WORK ORDER:
The entries below are to be retyped exactly. Preserve every word.

RECORDED DATA:
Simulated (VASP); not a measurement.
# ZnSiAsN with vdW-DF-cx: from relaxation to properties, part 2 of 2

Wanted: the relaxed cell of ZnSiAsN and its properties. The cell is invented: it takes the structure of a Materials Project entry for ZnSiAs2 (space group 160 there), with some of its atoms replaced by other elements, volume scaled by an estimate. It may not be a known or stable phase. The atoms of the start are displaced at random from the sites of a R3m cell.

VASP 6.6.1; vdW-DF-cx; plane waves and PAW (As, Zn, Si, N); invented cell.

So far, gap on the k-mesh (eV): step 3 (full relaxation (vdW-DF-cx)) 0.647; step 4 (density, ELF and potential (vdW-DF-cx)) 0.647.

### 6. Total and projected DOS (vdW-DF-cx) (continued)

YOUR SOLUTION:
Simulated (VASP); not a measurement.
# ZnSiAsN with vdW-DF-cx: from relaxation to properties, part 2 of 2

Wanted: the relaxed cell of ZnSiAsN and its properties. The cell is invented: it takes the structure of a Materials Project entry for ZnSiAs2 (space group 160 there), with some of its atoms replaced by other elements, volume scaled by an estimate. It may not be a known or stable phase. The atoms of the start are displaced at random from the sites of a R3m cell.

VASP 6.6.1; vdW-DF-cx; plane waves and PAW (As, Zn, Si, N); invented cell.

So far, gap on the k-mesh (eV): step 3 (full relaxation (vdW-DF-cx)) 0.647; step 4 (density, ELF and potential (vdW-DF-cx)) 0.647.

### 6. Total and projected DOS (vdW-DF-cx) (continued)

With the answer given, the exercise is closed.